**Provided information**
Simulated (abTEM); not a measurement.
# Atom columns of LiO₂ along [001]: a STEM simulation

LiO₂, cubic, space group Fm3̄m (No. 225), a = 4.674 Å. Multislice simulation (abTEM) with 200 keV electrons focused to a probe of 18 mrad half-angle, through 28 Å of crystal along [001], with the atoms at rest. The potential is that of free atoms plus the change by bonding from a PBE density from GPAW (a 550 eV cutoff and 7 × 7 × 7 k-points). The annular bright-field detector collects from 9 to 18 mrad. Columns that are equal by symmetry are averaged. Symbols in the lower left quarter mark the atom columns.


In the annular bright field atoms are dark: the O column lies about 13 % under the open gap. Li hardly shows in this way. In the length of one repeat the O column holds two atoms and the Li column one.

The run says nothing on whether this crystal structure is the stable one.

**Requirement**
The first line of the records and every line down to the line with "In the annular" must be quoted exactly; leave out all else.

**Answer area**
Simulated (abTEM); not a measurement.
# Atom columns of LiO₂ along [001]: a STEM simulation

LiO₂, cubic, space group Fm3̄m (No. 225), a = 4.674 Å. Multislice simulation (abTEM) with 200 keV electrons focused to a probe of 18 mrad half-angle, through 28 Å of crystal along [001], with the atoms at rest. The potential is that of free atoms plus the change by bonding from a PBE density from GPAW (a 550 eV cutoff and 7 × 7 × 7 k-points). The annular bright-field detector collects from 9 to 18 mrad. Columns that are equal by symmetry are averaged. Symbols in the lower left quarter mark the atom columns.


In the annular bright field atoms are dark: the O column lies about 13 % under the open gap. Li hardly shows in this way. In the length of one repeat the O column holds two atoms and the Li column one.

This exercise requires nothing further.